● **Source data**
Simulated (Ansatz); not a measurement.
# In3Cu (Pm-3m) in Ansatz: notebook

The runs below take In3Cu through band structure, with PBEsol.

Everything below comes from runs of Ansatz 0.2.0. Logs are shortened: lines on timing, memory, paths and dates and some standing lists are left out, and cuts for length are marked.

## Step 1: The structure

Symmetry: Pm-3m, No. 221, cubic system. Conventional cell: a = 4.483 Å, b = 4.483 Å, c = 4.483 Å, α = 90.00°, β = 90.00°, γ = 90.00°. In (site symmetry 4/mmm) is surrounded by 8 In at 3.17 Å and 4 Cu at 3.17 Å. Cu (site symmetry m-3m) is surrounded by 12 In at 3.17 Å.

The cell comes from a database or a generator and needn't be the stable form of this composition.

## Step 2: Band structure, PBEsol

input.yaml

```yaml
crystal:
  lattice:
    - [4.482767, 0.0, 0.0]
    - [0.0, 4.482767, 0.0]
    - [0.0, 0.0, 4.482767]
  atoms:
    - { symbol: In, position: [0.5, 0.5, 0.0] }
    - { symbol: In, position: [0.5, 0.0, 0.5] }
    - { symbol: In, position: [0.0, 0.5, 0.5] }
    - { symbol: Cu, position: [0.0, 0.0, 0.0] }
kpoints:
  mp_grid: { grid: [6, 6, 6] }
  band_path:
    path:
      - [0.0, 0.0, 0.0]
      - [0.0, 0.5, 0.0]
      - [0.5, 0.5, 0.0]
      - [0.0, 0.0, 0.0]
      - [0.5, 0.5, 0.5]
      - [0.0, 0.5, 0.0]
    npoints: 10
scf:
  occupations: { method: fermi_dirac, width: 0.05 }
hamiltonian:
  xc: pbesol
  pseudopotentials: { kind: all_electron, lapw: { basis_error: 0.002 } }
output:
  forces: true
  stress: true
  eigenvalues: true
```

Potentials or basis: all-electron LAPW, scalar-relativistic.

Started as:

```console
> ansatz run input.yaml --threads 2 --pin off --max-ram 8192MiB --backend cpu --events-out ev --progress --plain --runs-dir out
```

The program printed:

● **Work instruction**
Exactly as they appear above, output the lines of the data from the first through the one that contains "The runs below", and only those lines.

● **Exercise solution**
Simulated (Ansatz); not a measurement.
# In3Cu (Pm-3m) in Ansatz: notebook

The runs below take In3Cu through band structure, with PBEsol.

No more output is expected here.